§ Activity: The entries that follow should be written out exactly.

Dataset records Start Marker

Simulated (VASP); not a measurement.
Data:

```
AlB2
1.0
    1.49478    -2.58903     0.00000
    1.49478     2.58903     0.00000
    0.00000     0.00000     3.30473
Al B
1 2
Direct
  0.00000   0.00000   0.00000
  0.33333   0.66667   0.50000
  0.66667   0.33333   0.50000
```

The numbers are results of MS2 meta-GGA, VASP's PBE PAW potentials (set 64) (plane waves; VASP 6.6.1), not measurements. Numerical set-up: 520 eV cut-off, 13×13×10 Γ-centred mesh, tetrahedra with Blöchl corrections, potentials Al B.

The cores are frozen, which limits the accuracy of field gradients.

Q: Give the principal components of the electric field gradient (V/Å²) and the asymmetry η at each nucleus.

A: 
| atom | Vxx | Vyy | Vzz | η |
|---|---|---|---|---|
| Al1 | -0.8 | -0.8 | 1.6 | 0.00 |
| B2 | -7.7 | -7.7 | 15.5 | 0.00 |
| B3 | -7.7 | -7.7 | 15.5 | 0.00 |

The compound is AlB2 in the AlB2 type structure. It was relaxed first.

Dataset records End Marker

§ Task solution:
Simulated (VASP); not a measurement.
Data:

```
AlB2
1.0
    1.49478    -2.58903     0.00000
    1.49478     2.58903     0.00000
    0.00000     0.00000     3.30473
Al B
1 2
Direct
  0.00000   0.00000   0.00000
  0.33333   0.66667   0.50000
  0.66667   0.33333   0.50000
```

The numbers are results of MS2 meta-GGA, VASP's PBE PAW potentials (set 64) (plane waves; VASP 6.6.1), not measurements. Numerical set-up: 520 eV cut-off, 13×13×10 Γ-centred mesh, tetrahedra with Blöchl corrections, potentials Al B.

The cores are frozen, which limits the accuracy of field gradients.

Q: Give the principal components of the electric field gradient (V/Å²) and the asymmetry η at each nucleus.

A: 
| atom | Vxx | Vyy | Vzz | η |
|---|---|---|---|---|
| Al1 | -0.8 | -0.8 | 1.6 | 0.00 |
| B2 | -7.7 | -7.7 | 15.5 | 0.00 |
| B3 | -7.7 | -7.7 | 15.5 | 0.00 |

The compound is AlB2 in the AlB2 type structure. It was relaxed first.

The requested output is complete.